----- SOURCE MATERIAL
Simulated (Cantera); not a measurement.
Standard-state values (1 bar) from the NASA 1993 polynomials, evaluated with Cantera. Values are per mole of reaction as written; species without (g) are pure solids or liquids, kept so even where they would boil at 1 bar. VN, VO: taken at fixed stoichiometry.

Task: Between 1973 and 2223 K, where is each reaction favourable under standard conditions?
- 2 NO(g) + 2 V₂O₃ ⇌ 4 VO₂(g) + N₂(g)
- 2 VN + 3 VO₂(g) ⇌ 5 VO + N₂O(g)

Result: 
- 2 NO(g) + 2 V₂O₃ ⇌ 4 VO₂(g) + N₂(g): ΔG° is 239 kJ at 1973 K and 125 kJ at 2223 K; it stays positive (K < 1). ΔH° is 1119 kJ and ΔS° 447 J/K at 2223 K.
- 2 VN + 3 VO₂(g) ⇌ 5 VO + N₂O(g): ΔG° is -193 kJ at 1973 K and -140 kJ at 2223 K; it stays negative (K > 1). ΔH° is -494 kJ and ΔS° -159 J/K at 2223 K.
----------

[WORK INSTRUCTION] I would like you to return every entry exactly, with nothing changed.

[REPLY]
Simulated (Cantera); not a measurement.
Standard-state values (1 bar) from the NASA 1993 polynomials, evaluated with Cantera. Values are per mole of reaction as written; species without (g) are pure solids or liquids, kept so even where they would boil at 1 bar. VN, VO: taken at fixed stoichiometry.

Task: Between 1973 and 2223 K, where is each reaction favourable under standard conditions?
- 2 NO(g) + 2 V₂O₃ ⇌ 4 VO₂(g) + N₂(g)
- 2 VN + 3 VO₂(g) ⇌ 5 VO + N₂O(g)

Result: 
- 2 NO(g) + 2 V₂O₃ ⇌ 4 VO₂(g) + N₂(g): ΔG° is 239 kJ at 1973 K and 125 kJ at 2223 K; it stays positive (K < 1). ΔH° is 1119 kJ and ΔS° 447 J/K at 2223 K.
- 2 VN + 3 VO₂(g) ⇌ 5 VO + N₂O(g): ΔG° is -193 kJ at 1973 K and -140 kJ at 2223 K; it stays negative (K > 1). ΔH° is -494 kJ and ΔS° -159 J/K at 2223 K.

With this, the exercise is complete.